▶ Activity:
This exercise calls for printing every record exactly once more.

───── Information provided ─────
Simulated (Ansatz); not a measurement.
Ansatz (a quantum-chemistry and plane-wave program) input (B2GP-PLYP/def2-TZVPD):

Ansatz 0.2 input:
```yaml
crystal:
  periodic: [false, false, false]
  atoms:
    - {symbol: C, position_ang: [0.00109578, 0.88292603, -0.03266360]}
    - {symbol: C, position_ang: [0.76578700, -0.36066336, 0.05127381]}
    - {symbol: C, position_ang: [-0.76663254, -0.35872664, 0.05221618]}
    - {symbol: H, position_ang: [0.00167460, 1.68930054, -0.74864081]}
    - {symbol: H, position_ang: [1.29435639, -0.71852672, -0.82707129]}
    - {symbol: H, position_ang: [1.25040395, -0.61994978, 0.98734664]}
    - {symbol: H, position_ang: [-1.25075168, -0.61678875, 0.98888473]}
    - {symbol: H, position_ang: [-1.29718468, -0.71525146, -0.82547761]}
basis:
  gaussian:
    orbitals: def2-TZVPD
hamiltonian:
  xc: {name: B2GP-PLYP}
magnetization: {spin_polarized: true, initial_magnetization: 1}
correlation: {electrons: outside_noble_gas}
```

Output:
─────

▶ Task solution:
Simulated (Ansatz); not a measurement.
Ansatz (a quantum-chemistry and plane-wave program) input (B2GP-PLYP/def2-TZVPD):

Ansatz 0.2 input:
```yaml
crystal:
  periodic: [false, false, false]
  atoms:
    - {symbol: C, position_ang: [0.00109578, 0.88292603, -0.03266360]}
    - {symbol: C, position_ang: [0.76578700, -0.36066336, 0.05127381]}
    - {symbol: C, position_ang: [-0.76663254, -0.35872664, 0.05221618]}
    - {symbol: H, position_ang: [0.00167460, 1.68930054, -0.74864081]}
    - {symbol: H, position_ang: [1.29435639, -0.71852672, -0.82707129]}
    - {symbol: H, position_ang: [1.25040395, -0.61994978, 0.98734664]}
    - {symbol: H, position_ang: [-1.25075168, -0.61678875, 0.98888473]}
    - {symbol: H, position_ang: [-1.29718468, -0.71525146, -0.82547761]}
basis:
  gaussian:
    orbitals: def2-TZVPD
hamiltonian:
  xc: {name: B2GP-PLYP}
magnetization: {spin_polarized: true, initial_magnetization: 1}
correlation: {electrons: outside_noble_gas}
```

Output:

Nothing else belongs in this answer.